- _Required action_
Beginning with the first line, please return the entries exactly through the line that contains "The two differ", and leave out all later lines.

* * * *

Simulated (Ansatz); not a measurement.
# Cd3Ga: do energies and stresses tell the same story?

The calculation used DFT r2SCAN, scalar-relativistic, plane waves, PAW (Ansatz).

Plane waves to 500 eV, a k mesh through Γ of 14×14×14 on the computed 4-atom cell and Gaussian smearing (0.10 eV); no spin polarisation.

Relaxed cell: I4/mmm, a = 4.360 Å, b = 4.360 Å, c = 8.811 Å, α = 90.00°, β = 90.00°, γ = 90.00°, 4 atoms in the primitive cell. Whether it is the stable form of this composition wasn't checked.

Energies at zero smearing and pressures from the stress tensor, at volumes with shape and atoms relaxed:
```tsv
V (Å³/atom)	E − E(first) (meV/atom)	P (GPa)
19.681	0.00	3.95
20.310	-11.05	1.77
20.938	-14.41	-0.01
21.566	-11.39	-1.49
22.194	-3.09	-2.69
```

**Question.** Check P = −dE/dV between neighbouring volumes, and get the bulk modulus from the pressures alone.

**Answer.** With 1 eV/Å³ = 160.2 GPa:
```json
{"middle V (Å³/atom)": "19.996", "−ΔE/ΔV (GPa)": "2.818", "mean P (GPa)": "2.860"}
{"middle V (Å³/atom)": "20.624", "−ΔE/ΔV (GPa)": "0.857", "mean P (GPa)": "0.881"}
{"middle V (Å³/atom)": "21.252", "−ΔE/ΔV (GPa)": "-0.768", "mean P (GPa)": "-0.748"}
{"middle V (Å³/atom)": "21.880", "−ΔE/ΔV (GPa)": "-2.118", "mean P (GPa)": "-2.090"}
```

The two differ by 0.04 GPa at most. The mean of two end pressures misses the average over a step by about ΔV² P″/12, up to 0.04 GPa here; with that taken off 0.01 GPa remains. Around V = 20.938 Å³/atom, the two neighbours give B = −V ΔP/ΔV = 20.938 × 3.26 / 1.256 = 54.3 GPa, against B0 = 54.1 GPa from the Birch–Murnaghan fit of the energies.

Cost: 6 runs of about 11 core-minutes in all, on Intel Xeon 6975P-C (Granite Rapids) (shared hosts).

* * * *

- _Written response_
Simulated (Ansatz); not a measurement.
# Cd3Ga: do energies and stresses tell the same story?

The calculation used DFT r2SCAN, scalar-relativistic, plane waves, PAW (Ansatz).

Plane waves to 500 eV, a k mesh through Γ of 14×14×14 on the computed 4-atom cell and Gaussian smearing (0.10 eV); no spin polarisation.

Relaxed cell: I4/mmm, a = 4.360 Å, b = 4.360 Å, c = 8.811 Å, α = 90.00°, β = 90.00°, γ = 90.00°, 4 atoms in the primitive cell. Whether it is the stable form of this composition wasn't checked.

Energies at zero smearing and pressures from the stress tensor, at volumes with shape and atoms relaxed:
```tsv
V (Å³/atom)	E − E(first) (meV/atom)	P (GPa)
19.681	0.00	3.95
20.310	-11.05	1.77
20.938	-14.41	-0.01
21.566	-11.39	-1.49
22.194	-3.09	-2.69
```

**Question.** Check P = −dE/dV between neighbouring volumes, and get the bulk modulus from the pressures alone.

**Answer.** With 1 eV/Å³ = 160.2 GPa:
```json
{"middle V (Å³/atom)": "19.996", "−ΔE/ΔV (GPa)": "2.818", "mean P (GPa)": "2.860"}
{"middle V (Å³/atom)": "20.624", "−ΔE/ΔV (GPa)": "0.857", "mean P (GPa)": "0.881"}
{"middle V (Å³/atom)": "21.252", "−ΔE/ΔV (GPa)": "-0.768", "mean P (GPa)": "-0.748"}
{"middle V (Å³/atom)": "21.880", "−ΔE/ΔV (GPa)": "-2.118", "mean P (GPa)": "-2.090"}
```

The two differ by 0.04 GPa at most. The mean of two end pressures misses the average over a step by about ΔV² P″/12, up to 0.04 GPa here; with that taken off 0.01 GPa remains. Around V = 20.938 Å³/atom, the two neighbours give B = −V ΔP/ΔV = 20.938 × 3.26 / 1.256 = 54.3 GPa, against B0 = 54.1 GPa from the Birch–Murnaghan fit of the energies.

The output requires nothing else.